▶ **Work task**
Output every entry exactly as given.

▶ **Data for analysis**
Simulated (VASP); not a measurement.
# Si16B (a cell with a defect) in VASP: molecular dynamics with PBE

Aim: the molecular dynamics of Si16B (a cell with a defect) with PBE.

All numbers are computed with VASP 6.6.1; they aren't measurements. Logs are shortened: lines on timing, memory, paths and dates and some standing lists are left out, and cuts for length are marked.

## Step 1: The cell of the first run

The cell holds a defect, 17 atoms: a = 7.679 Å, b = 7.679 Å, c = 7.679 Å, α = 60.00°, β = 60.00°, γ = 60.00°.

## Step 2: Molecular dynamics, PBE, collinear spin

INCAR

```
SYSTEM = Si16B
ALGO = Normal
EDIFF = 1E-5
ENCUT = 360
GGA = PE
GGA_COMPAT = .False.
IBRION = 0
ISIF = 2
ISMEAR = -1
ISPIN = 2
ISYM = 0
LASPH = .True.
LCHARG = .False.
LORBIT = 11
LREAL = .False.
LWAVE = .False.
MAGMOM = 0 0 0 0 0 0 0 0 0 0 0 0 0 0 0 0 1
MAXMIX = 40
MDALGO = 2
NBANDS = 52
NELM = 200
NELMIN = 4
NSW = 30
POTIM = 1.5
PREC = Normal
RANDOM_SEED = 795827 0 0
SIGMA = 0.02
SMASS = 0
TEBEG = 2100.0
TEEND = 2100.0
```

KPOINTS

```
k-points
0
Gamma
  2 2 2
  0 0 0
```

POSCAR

▶ **Answer box**
Simulated (VASP); not a measurement.
# Si16B (a cell with a defect) in VASP: molecular dynamics with PBE

Aim: the molecular dynamics of Si16B (a cell with a defect) with PBE.

All numbers are computed with VASP 6.6.1; they aren't measurements. Logs are shortened: lines on timing, memory, paths and dates and some standing lists are left out, and cuts for length are marked.

## Step 1: The cell of the first run

The cell holds a defect, 17 atoms: a = 7.679 Å, b = 7.679 Å, c = 7.679 Å, α = 60.00°, β = 60.00°, γ = 60.00°.

## Step 2: Molecular dynamics, PBE, collinear spin

INCAR

```
SYSTEM = Si16B
ALGO = Normal
EDIFF = 1E-5
ENCUT = 360
GGA = PE
GGA_COMPAT = .False.
IBRION = 0
ISIF = 2
ISMEAR = -1
ISPIN = 2
ISYM = 0
LASPH = .True.
LCHARG = .False.
LORBIT = 11
LREAL = .False.
LWAVE = .False.
MAGMOM = 0 0 0 0 0 0 0 0 0 0 0 0 0 0 0 0 1
MAXMIX = 40
MDALGO = 2
NBANDS = 52
NELM = 200
NELMIN = 4
NSW = 30
POTIM = 1.5
PREC = Normal
RANDOM_SEED = 795827 0 0
SIGMA = 0.02
SMASS = 0
TEBEG = 2100.0
TEEND = 2100.0
```

KPOINTS

```
k-points
0
Gamma
  2 2 2
  0 0 0
```

POSCAR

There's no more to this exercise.